» **ACTIVITY**:
Below are lines of data, and only some are wanted. Please repeat exactly those from the line that has "0.28 | 2.25 |" through the line that has "-0.12 | 5.24 |".

[[ DATA LISTING, beginning ]]

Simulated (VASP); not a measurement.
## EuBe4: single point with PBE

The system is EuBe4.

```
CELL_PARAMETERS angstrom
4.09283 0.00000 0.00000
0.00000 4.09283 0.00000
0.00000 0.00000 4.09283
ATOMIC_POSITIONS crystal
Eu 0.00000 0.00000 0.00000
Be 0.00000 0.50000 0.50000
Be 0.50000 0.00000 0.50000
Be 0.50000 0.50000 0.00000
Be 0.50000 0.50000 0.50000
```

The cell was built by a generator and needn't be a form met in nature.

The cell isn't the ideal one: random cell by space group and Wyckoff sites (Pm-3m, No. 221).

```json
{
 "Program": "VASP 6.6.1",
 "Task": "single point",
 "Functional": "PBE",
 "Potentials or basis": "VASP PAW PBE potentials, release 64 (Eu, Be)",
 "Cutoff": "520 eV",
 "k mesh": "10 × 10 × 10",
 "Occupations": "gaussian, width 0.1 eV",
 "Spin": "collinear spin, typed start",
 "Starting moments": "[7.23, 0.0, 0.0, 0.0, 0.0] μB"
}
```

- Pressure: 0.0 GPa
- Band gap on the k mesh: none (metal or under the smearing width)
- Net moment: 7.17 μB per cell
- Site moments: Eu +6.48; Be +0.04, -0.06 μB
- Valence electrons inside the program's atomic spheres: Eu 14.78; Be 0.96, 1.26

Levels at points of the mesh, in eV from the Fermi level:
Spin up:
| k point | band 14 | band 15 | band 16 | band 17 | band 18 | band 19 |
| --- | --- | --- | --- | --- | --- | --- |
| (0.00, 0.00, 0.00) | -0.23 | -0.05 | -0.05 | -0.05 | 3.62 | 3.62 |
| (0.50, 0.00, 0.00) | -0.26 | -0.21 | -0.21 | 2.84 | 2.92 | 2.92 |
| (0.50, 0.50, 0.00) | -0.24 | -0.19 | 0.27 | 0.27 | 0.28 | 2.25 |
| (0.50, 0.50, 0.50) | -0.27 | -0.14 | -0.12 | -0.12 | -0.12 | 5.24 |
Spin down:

[[ DATA LISTING, end ]]

» **RESULT**:
| (0.50, 0.50, 0.00) | -0.24 | -0.19 | 0.27 | 0.27 | 0.28 | 2.25 |
| (0.50, 0.50, 0.50) | -0.27 | -0.14 | -0.12 | -0.12 | -0.12 | 5.24 |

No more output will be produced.